(Work item) Copy the full listing exactly, word for word.

- - - - - - -

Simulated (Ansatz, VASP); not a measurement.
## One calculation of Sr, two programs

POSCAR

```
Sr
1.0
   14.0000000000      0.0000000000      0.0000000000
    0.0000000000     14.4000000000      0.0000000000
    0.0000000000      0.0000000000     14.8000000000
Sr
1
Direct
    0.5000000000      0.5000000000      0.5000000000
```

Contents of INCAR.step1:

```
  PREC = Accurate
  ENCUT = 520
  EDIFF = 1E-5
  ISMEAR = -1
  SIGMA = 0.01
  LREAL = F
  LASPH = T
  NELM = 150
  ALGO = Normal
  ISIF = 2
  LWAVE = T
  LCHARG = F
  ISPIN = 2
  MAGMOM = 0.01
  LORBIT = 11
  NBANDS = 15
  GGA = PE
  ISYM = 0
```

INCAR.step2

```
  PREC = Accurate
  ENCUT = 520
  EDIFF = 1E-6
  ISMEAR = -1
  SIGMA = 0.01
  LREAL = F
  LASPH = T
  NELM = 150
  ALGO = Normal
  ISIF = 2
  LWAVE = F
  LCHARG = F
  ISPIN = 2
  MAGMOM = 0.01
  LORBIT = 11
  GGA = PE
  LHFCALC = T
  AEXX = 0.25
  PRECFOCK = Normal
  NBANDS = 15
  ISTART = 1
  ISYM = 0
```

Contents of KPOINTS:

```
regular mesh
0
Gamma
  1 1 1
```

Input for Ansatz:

- - - - - - -

(Task solution)
Simulated (Ansatz, VASP); not a measurement.
## One calculation of Sr, two programs

POSCAR

```
Sr
1.0
   14.0000000000      0.0000000000      0.0000000000
    0.0000000000     14.4000000000      0.0000000000
    0.0000000000      0.0000000000     14.8000000000
Sr
1
Direct
    0.5000000000      0.5000000000      0.5000000000
```

Contents of INCAR.step1:

```
  PREC = Accurate
  ENCUT = 520
  EDIFF = 1E-5
  ISMEAR = -1
  SIGMA = 0.01
  LREAL = F
  LASPH = T
  NELM = 150
  ALGO = Normal
  ISIF = 2
  LWAVE = T
  LCHARG = F
  ISPIN = 2
  MAGMOM = 0.01
  LORBIT = 11
  NBANDS = 15
  GGA = PE
  ISYM = 0
```

INCAR.step2

```
  PREC = Accurate
  ENCUT = 520
  EDIFF = 1E-6
  ISMEAR = -1
  SIGMA = 0.01
  LREAL = F
  LASPH = T
  NELM = 150
  ALGO = Normal
  ISIF = 2
  LWAVE = F
  LCHARG = F
  ISPIN = 2
  MAGMOM = 0.01
  LORBIT = 11
  GGA = PE
  LHFCALC = T
  AEXX = 0.25
  PRECFOCK = Normal
  NBANDS = 15
  ISTART = 1
  ISYM = 0
```

Contents of KPOINTS:

```
regular mesh
0
Gamma
  1 1 1
```

Input for Ansatz:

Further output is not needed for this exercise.